** Data under study **
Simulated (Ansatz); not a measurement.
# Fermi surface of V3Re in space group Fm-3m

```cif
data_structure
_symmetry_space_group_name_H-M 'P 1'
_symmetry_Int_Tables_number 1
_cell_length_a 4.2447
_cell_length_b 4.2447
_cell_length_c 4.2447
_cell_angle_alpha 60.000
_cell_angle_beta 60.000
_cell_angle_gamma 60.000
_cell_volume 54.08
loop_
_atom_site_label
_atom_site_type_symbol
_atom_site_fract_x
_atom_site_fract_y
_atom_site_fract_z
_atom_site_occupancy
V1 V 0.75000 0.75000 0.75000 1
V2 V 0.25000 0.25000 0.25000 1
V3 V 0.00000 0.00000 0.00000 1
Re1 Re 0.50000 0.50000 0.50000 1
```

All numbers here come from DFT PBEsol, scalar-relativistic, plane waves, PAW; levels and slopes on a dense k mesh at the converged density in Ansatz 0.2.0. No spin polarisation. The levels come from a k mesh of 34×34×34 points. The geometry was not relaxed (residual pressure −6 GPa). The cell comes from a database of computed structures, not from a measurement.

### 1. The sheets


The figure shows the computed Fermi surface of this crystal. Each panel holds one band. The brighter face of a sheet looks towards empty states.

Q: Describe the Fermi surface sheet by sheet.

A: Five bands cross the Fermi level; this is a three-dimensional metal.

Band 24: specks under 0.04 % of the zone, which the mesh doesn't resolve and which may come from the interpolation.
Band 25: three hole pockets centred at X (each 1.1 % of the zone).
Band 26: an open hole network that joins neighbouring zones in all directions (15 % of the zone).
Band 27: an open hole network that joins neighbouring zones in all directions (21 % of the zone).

** Work order **
Write out all the records above again, exactly as they stand.

** Answer area **
Simulated (Ansatz); not a measurement.
# Fermi surface of V3Re in space group Fm-3m

```cif
data_structure
_symmetry_space_group_name_H-M 'P 1'
_symmetry_Int_Tables_number 1
_cell_length_a 4.2447
_cell_length_b 4.2447
_cell_length_c 4.2447
_cell_angle_alpha 60.000
_cell_angle_beta 60.000
_cell_angle_gamma 60.000
_cell_volume 54.08
loop_
_atom_site_label
_atom_site_type_symbol
_atom_site_fract_x
_atom_site_fract_y
_atom_site_fract_z
_atom_site_occupancy
V1 V 0.75000 0.75000 0.75000 1
V2 V 0.25000 0.25000 0.25000 1
V3 V 0.00000 0.00000 0.00000 1
Re1 Re 0.50000 0.50000 0.50000 1
```

All numbers here come from DFT PBEsol, scalar-relativistic, plane waves, PAW; levels and slopes on a dense k mesh at the converged density in Ansatz 0.2.0. No spin polarisation. The levels come from a k mesh of 34×34×34 points. The geometry was not relaxed (residual pressure −6 GPa). The cell comes from a database of computed structures, not from a measurement.

### 1. The sheets


The figure shows the computed Fermi surface of this crystal. Each panel holds one band. The brighter face of a sheet looks towards empty states.

Q: Describe the Fermi surface sheet by sheet.

A: Five bands cross the Fermi level; this is a three-dimensional metal.

Band 24: specks under 0.04 % of the zone, which the mesh doesn't resolve and which may come from the interpolation.
Band 25: three hole pockets centred at X (each 1.1 % of the zone).
Band 26: an open hole network that joins neighbouring zones in all directions (15 % of the zone).
Band 27: an open hole network that joins neighbouring zones in all directions (21 % of the zone).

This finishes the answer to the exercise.